→ **Assigned task**
Produce an exact copy of the first line of the data below and each line after it, please, up to and including the one with "Question: What went wrong?".

Supplied data below:

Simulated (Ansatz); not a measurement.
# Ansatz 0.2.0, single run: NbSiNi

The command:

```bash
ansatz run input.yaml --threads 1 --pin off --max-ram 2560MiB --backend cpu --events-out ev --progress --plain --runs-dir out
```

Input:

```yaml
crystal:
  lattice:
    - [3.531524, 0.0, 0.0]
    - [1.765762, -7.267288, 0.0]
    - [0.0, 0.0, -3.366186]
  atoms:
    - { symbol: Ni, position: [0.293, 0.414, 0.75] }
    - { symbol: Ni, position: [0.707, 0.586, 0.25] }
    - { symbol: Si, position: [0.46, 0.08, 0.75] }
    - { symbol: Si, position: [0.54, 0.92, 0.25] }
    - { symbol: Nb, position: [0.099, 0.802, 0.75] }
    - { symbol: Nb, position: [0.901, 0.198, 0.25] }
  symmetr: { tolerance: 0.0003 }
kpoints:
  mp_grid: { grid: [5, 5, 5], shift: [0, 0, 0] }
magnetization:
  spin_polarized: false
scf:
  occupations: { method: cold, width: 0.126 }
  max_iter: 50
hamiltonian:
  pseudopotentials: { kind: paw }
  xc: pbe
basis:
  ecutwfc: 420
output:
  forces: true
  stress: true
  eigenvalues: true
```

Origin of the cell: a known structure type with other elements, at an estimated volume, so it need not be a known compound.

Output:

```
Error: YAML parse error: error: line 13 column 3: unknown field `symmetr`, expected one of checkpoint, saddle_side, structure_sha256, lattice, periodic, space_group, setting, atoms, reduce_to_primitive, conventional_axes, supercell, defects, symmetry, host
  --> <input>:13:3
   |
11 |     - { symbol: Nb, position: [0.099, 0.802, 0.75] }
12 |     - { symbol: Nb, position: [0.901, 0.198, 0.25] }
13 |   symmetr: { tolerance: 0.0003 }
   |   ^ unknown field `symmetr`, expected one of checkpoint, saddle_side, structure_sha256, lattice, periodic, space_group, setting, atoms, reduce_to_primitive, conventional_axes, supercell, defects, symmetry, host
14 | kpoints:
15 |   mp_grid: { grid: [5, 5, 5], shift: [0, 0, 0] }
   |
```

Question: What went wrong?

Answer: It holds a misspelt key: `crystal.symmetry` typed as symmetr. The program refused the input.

End of Supplied data.

→ **Exercise answer**
Simulated (Ansatz); not a measurement.
# Ansatz 0.2.0, single run: NbSiNi

The command:

```bash
ansatz run input.yaml --threads 1 --pin off --max-ram 2560MiB --backend cpu --events-out ev --progress --plain --runs-dir out
```

Input:

```yaml
crystal:
  lattice:
    - [3.531524, 0.0, 0.0]
    - [1.765762, -7.267288, 0.0]
    - [0.0, 0.0, -3.366186]
  atoms:
    - { symbol: Ni, position: [0.293, 0.414, 0.75] }
    - { symbol: Ni, position: [0.707, 0.586, 0.25] }
    - { symbol: Si, position: [0.46, 0.08, 0.75] }
    - { symbol: Si, position: [0.54, 0.92, 0.25] }
    - { symbol: Nb, position: [0.099, 0.802, 0.75] }
    - { symbol: Nb, position: [0.901, 0.198, 0.25] }
  symmetr: { tolerance: 0.0003 }
kpoints:
  mp_grid: { grid: [5, 5, 5], shift: [0, 0, 0] }
magnetization:
  spin_polarized: false
scf:
  occupations: { method: cold, width: 0.126 }
  max_iter: 50
hamiltonian:
  pseudopotentials: { kind: paw }
  xc: pbe
basis:
  ecutwfc: 420
output:
  forces: true
  stress: true
  eigenvalues: true
```

Origin of the cell: a known structure type with other elements, at an estimated volume, so it need not be a known compound.

Output:

```
Error: YAML parse error: error: line 13 column 3: unknown field `symmetr`, expected one of checkpoint, saddle_side, structure_sha256, lattice, periodic, space_group, setting, atoms, reduce_to_primitive, conventional_axes, supercell, defects, symmetry, host
  --> <input>:13:3
   |
11 |     - { symbol: Nb, position: [0.099, 0.802, 0.75] }
12 |     - { symbol: Nb, position: [0.901, 0.198, 0.25] }
13 |   symmetr: { tolerance: 0.0003 }
   |   ^ unknown field `symmetr`, expected one of checkpoint, saddle_side, structure_sha256, lattice, periodic, space_group, setting, atoms, reduce_to_primitive, conventional_axes, supercell, defects, symmetry, host
14 | kpoints:
15 |   mp_grid: { grid: [5, 5, 5], shift: [0, 0, 0] }
   |
```

Question: What went wrong?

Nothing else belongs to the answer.